_Work request_. Please copy, character for character, each line from the beginning of the listing to the line containing "Question: Predict the", including both.

[Records provided — start]

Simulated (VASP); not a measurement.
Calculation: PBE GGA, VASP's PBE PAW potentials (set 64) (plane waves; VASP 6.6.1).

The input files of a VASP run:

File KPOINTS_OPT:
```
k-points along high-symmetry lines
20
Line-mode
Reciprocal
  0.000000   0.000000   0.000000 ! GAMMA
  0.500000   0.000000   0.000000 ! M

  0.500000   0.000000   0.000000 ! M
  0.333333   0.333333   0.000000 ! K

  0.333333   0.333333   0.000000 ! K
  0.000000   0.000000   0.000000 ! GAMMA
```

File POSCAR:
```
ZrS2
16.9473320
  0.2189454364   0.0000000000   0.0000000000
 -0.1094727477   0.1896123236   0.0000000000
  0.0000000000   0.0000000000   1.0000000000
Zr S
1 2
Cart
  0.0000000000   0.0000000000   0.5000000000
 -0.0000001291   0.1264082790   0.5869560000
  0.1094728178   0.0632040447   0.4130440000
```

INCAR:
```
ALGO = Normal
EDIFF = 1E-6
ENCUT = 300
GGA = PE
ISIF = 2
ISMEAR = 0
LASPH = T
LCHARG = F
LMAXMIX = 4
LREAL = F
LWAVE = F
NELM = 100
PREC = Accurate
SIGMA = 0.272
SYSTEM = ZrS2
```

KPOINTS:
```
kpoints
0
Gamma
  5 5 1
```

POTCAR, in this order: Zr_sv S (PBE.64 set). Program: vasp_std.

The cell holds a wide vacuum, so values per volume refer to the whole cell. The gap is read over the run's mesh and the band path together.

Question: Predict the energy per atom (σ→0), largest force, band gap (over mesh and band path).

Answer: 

[Records provided — finish]

_Task solution_.
Simulated (VASP); not a measurement.
Calculation: PBE GGA, VASP's PBE PAW potentials (set 64) (plane waves; VASP 6.6.1).

The input files of a VASP run:

File KPOINTS_OPT:
```
k-points along high-symmetry lines
20
Line-mode
Reciprocal
  0.000000   0.000000   0.000000 ! GAMMA
  0.500000   0.000000   0.000000 ! M

  0.500000   0.000000   0.000000 ! M
  0.333333   0.333333   0.000000 ! K

  0.333333   0.333333   0.000000 ! K
  0.000000   0.000000   0.000000 ! GAMMA
```

File POSCAR:
```
ZrS2
16.9473320
  0.2189454364   0.0000000000   0.0000000000
 -0.1094727477   0.1896123236   0.0000000000
  0.0000000000   0.0000000000   1.0000000000
Zr S
1 2
Cart
  0.0000000000   0.0000000000   0.5000000000
 -0.0000001291   0.1264082790   0.5869560000
  0.1094728178   0.0632040447   0.4130440000
```

INCAR:
```
ALGO = Normal
EDIFF = 1E-6
ENCUT = 300
GGA = PE
ISIF = 2
ISMEAR = 0
LASPH = T
LCHARG = F
LMAXMIX = 4
LREAL = F
LWAVE = F
NELM = 100
PREC = Accurate
SIGMA = 0.272
SYSTEM = ZrS2
```

KPOINTS:
```
kpoints
0
Gamma
  5 5 1
```

POTCAR, in this order: Zr_sv S (PBE.64 set). Program: vasp_std.

The cell holds a wide vacuum, so values per volume refer to the whole cell. The gap is read over the run's mesh and the band path together.

Question: Predict the energy per atom (σ→0), largest force, band gap (over mesh and band path).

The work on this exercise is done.